[Assigned task]:
Your task is to repeat the entries exactly from their first line through the line with "0.146 eV/Å |", and to stop there.

[Dataset entries]:
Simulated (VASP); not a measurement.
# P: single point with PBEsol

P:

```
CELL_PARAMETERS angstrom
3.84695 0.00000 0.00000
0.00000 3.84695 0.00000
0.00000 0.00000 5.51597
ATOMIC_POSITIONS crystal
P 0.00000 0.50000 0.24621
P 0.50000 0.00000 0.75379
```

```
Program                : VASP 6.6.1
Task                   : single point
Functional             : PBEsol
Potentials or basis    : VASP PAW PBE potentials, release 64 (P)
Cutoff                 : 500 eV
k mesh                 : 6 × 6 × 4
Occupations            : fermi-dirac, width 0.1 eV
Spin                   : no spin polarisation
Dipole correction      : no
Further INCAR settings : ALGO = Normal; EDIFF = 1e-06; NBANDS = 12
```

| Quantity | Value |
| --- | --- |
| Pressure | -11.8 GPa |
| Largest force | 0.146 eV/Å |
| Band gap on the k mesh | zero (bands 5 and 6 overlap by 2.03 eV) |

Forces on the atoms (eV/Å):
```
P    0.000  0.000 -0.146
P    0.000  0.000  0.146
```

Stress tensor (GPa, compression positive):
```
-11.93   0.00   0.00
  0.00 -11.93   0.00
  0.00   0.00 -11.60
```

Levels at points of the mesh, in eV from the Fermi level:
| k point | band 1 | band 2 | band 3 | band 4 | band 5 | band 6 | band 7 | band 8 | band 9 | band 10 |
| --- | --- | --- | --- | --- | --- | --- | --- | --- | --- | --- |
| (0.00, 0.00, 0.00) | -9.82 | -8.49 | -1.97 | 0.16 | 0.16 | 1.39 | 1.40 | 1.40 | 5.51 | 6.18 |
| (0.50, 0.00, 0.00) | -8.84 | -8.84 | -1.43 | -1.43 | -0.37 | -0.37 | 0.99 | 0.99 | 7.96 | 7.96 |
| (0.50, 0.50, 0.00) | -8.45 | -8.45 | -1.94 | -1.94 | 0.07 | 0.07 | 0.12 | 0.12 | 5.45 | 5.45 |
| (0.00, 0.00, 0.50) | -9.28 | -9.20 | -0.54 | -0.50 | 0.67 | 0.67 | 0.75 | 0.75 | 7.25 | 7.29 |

[Response area]:
Simulated (VASP); not a measurement.
# P: single point with PBEsol

P:

```
CELL_PARAMETERS angstrom
3.84695 0.00000 0.00000
0.00000 3.84695 0.00000
0.00000 0.00000 5.51597
ATOMIC_POSITIONS crystal
P 0.00000 0.50000 0.24621
P 0.50000 0.00000 0.75379
```

```
Program                : VASP 6.6.1
Task                   : single point
Functional             : PBEsol
Potentials or basis    : VASP PAW PBE potentials, release 64 (P)
Cutoff                 : 500 eV
k mesh                 : 6 × 6 × 4
Occupations            : fermi-dirac, width 0.1 eV
Spin                   : no spin polarisation
Dipole correction      : no
Further INCAR settings : ALGO = Normal; EDIFF = 1e-06; NBANDS = 12
```

| Quantity | Value |
| --- | --- |
| Pressure | -11.8 GPa |
| Largest force | 0.146 eV/Å |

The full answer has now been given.